EXERCISE: Keeping each word and mark in place, write out the full listing once more.

STORED DATA:
________
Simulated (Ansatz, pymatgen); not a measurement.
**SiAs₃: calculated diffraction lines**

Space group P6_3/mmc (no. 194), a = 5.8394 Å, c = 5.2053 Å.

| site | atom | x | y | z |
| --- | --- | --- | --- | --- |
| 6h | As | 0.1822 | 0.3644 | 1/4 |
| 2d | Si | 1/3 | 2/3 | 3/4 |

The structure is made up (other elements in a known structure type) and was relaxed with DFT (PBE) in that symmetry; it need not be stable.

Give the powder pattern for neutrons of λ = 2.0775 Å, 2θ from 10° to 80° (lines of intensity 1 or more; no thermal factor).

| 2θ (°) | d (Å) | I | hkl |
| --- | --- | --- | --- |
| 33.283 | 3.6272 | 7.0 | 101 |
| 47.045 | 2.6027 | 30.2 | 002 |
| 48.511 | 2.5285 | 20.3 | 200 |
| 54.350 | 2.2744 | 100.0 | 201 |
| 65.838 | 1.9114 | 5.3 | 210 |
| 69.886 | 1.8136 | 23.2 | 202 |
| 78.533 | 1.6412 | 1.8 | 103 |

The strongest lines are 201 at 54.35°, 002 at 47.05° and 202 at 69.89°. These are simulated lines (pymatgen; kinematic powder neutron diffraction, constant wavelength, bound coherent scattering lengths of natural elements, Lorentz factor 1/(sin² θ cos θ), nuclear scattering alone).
________

EXERCISE ANSWER:
Simulated (Ansatz, pymatgen); not a measurement.
**SiAs₃: calculated diffraction lines**

Space group P6_3/mmc (no. 194), a = 5.8394 Å, c = 5.2053 Å.

| site | atom | x | y | z |
| --- | --- | --- | --- | --- |
| 6h | As | 0.1822 | 0.3644 | 1/4 |
| 2d | Si | 1/3 | 2/3 | 3/4 |

The structure is made up (other elements in a known structure type) and was relaxed with DFT (PBE) in that symmetry; it need not be stable.

Give the powder pattern for neutrons of λ = 2.0775 Å, 2θ from 10° to 80° (lines of intensity 1 or more; no thermal factor).

| 2θ (°) | d (Å) | I | hkl |
| --- | --- | --- | --- |
| 33.283 | 3.6272 | 7.0 | 101 |
| 47.045 | 2.6027 | 30.2 | 002 |
| 48.511 | 2.5285 | 20.3 | 200 |
| 54.350 | 2.2744 | 100.0 | 201 |
| 65.838 | 1.9114 | 5.3 | 210 |
| 69.886 | 1.8136 | 23.2 | 202 |
| 78.533 | 1.6412 | 1.8 | 103 |

The strongest lines are 201 at 54.35°, 002 at 47.05° and 202 at 69.89°. These are simulated lines (pymatgen; kinematic powder neutron diffraction, constant wavelength, bound coherent scattering lengths of natural elements, Lorentz factor 1/(sin² θ cos θ), nuclear scattering alone).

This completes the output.